BEGIN

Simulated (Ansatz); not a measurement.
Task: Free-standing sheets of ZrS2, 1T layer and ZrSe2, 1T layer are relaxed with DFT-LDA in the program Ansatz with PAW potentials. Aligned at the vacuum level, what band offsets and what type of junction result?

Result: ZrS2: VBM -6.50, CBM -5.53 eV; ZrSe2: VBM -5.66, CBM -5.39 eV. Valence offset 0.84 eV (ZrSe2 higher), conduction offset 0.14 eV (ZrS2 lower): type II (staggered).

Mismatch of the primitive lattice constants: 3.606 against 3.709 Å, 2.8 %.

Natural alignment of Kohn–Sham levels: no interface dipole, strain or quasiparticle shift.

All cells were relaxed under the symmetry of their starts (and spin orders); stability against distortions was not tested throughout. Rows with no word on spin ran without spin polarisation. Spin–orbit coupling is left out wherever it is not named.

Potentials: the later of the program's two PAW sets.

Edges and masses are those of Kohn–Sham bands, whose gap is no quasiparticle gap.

END

- _REQUIREMENT_
Leave out every line after the one with "Natural alignment of". Reproduce the material above exactly from its first line through that line.

- _RESPONSE BOX_
Simulated (Ansatz); not a measurement.
Task: Free-standing sheets of ZrS2, 1T layer and ZrSe2, 1T layer are relaxed with DFT-LDA in the program Ansatz with PAW potentials. Aligned at the vacuum level, what band offsets and what type of junction result?

Result: ZrS2: VBM -6.50, CBM -5.53 eV; ZrSe2: VBM -5.66, CBM -5.39 eV. Valence offset 0.84 eV (ZrSe2 higher), conduction offset 0.14 eV (ZrS2 lower): type II (staggered).

Mismatch of the primitive lattice constants: 3.606 against 3.709 Å, 2.8 %.

Natural alignment of Kohn–Sham levels: no interface dipole, strain or quasiparticle shift.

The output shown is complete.